→ **Assignment**
Give the lines below again exactly, starting with the line that holds "- Further INCAR" and going on through the line that holds "Hardware: 1 thread".

→ **Dataset excerpts**
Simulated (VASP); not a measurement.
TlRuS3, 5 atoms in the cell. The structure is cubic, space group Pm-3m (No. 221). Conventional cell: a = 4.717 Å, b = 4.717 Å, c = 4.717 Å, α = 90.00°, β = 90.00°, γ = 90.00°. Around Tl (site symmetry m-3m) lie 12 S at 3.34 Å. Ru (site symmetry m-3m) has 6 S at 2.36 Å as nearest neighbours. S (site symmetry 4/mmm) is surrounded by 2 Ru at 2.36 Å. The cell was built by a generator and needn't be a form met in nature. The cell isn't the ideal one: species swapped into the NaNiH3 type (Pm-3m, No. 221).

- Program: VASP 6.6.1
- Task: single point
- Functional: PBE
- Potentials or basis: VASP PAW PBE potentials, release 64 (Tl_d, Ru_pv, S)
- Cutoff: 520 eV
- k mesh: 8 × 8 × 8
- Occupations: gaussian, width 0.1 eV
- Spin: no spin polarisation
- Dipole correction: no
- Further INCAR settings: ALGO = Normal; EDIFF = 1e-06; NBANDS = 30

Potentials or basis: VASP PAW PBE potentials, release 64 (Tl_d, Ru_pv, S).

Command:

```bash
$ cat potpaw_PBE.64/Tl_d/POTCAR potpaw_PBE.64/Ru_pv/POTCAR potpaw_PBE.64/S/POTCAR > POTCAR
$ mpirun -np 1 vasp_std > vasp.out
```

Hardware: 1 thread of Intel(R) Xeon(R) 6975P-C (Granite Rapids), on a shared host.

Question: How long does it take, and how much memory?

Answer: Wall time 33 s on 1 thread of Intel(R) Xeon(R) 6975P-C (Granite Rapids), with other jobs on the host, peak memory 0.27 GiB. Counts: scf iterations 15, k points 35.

→ **Exercise solution**
- Further INCAR settings: ALGO = Normal; EDIFF = 1e-06; NBANDS = 30

Potentials or basis: VASP PAW PBE potentials, release 64 (Tl_d, Ru_pv, S).

Command:

```bash
$ cat potpaw_PBE.64/Tl_d/POTCAR potpaw_PBE.64/Ru_pv/POTCAR potpaw_PBE.64/S/POTCAR > POTCAR
$ mpirun -np 1 vasp_std > vasp.out
```

Hardware: 1 thread of Intel(R) Xeon(R) 6975P-C (Granite Rapids), on a shared host.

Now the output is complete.